Work order: When you reach the line with "It takes space" in the data below, begin printing lines exactly, and stop once the line with "Potentials or basis: VASP" has been printed.

Information:
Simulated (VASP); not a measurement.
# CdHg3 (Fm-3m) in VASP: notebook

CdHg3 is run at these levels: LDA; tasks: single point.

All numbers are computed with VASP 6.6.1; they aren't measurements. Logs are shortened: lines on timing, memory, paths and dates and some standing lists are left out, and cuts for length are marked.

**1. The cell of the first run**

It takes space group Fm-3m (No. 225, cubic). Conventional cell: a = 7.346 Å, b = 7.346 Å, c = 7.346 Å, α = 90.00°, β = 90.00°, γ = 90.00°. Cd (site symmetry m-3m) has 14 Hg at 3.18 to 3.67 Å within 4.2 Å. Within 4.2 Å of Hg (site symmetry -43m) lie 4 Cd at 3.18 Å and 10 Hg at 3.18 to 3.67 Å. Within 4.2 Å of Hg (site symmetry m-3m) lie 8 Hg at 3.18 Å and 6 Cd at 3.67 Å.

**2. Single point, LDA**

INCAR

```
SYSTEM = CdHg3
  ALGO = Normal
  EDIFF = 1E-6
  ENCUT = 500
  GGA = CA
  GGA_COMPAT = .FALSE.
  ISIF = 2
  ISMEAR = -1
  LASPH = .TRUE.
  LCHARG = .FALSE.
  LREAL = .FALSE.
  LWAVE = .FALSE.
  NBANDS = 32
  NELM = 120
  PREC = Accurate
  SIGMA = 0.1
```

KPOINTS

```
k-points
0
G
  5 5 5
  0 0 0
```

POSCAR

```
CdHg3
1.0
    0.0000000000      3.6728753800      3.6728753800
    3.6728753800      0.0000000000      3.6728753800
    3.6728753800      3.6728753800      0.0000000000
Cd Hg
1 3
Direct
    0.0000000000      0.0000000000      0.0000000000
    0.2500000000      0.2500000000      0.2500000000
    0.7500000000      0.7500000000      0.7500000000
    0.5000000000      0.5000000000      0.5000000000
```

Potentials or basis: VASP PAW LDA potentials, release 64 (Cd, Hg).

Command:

Exercise response:
It takes space group Fm-3m (No. 225, cubic). Conventional cell: a = 7.346 Å, b = 7.346 Å, c = 7.346 Å, α = 90.00°, β = 90.00°, γ = 90.00°. Cd (site symmetry m-3m) has 14 Hg at 3.18 to 3.67 Å within 4.2 Å. Within 4.2 Å of Hg (site symmetry -43m) lie 4 Cd at 3.18 Å and 10 Hg at 3.18 to 3.67 Å. Within 4.2 Å of Hg (site symmetry m-3m) lie 8 Hg at 3.18 Å and 6 Cd at 3.67 Å.

**2. Single point, LDA**

INCAR

```
SYSTEM = CdHg3
  ALGO = Normal
  EDIFF = 1E-6
  ENCUT = 500
  GGA = CA
  GGA_COMPAT = .FALSE.
  ISIF = 2
  ISMEAR = -1
  LASPH = .TRUE.
  LCHARG = .FALSE.
  LREAL = .FALSE.
  LWAVE = .FALSE.
  NBANDS = 32
  NELM = 120
  PREC = Accurate
  SIGMA = 0.1
```

KPOINTS

```
k-points
0
G
  5 5 5
  0 0 0
```

POSCAR

```
CdHg3
1.0
    0.0000000000      3.6728753800      3.6728753800
    3.6728753800      0.0000000000      3.6728753800
    3.6728753800      3.6728753800      0.0000000000
Cd Hg
1 3
Direct
    0.0000000000      0.0000000000      0.0000000000
    0.2500000000      0.2500000000      0.2500000000
    0.7500000000      0.7500000000      0.7500000000
    0.5000000000      0.5000000000      0.5000000000
```

Potentials or basis: VASP PAW LDA potentials, release 64 (Cd, Hg).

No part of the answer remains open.